■ **REQUIRED ACTION**
From the records below, transcribe only the lines running from the one with "What is known" through the one with "predict its conductance.". Keep both of those end lines.

■ **EXTRACTED RECORDS**
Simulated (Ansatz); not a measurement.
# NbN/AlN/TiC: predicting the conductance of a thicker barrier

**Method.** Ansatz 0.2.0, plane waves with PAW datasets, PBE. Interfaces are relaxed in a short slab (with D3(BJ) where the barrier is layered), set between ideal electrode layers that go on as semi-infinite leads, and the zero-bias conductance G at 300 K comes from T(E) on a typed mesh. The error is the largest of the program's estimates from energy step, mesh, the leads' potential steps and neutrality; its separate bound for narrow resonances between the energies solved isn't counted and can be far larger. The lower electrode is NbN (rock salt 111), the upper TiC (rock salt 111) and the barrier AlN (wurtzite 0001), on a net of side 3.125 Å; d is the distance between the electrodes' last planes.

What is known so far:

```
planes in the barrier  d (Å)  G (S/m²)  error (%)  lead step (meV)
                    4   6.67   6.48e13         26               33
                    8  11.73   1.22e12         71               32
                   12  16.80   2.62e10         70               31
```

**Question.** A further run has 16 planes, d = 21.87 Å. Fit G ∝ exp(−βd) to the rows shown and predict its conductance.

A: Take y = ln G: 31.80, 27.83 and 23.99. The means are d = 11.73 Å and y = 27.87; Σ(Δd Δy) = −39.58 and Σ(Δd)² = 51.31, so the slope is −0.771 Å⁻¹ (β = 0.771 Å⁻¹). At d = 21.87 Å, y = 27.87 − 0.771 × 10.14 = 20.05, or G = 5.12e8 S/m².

■ **TASK ANSWER**
What is known so far:

```
planes in the barrier  d (Å)  G (S/m²)  error (%)  lead step (meV)
                    4   6.67   6.48e13         26               33
                    8  11.73   1.22e12         71               32
                   12  16.80   2.62e10         70               31
```

**Question.** A further run has 16 planes, d = 21.87 Å. Fit G ∝ exp(−βd) to the rows shown and predict its conductance.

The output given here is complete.